# # # # #
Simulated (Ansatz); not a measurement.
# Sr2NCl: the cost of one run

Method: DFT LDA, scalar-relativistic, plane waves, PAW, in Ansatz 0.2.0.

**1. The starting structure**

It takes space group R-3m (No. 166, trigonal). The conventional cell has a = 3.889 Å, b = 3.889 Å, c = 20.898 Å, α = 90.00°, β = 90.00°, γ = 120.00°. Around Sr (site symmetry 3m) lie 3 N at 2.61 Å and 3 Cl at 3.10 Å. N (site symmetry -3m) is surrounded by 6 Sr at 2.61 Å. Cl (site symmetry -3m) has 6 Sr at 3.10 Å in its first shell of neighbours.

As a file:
# # # # #

WORK REQUEST – Give back the entire listing with every word intact.

WRITTEN RESPONSE –
Simulated (Ansatz); not a measurement.
# Sr2NCl: the cost of one run

Method: DFT LDA, scalar-relativistic, plane waves, PAW, in Ansatz 0.2.0.

**1. The starting structure**

It takes space group R-3m (No. 166, trigonal). The conventional cell has a = 3.889 Å, b = 3.889 Å, c = 20.898 Å, α = 90.00°, β = 90.00°, γ = 120.00°. Around Sr (site symmetry 3m) lie 3 N at 2.61 Å and 3 Cl at 3.10 Å. N (site symmetry -3m) is surrounded by 6 Sr at 2.61 Å. Cl (site symmetry -3m) has 6 Sr at 3.10 Å in its first shell of neighbours.

As a file:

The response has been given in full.